Data provided
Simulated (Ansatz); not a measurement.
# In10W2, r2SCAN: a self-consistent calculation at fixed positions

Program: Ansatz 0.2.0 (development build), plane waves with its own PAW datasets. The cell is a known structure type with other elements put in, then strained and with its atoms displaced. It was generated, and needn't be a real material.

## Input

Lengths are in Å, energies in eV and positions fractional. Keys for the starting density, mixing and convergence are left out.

Work request
All lines from the beginning of the listing through the one with "# In10W2, r2SCAN: a" are to be restated word for word, and only those.

Written reply
Simulated (Ansatz); not a measurement.
# In10W2, r2SCAN: a self-consistent calculation at fixed positions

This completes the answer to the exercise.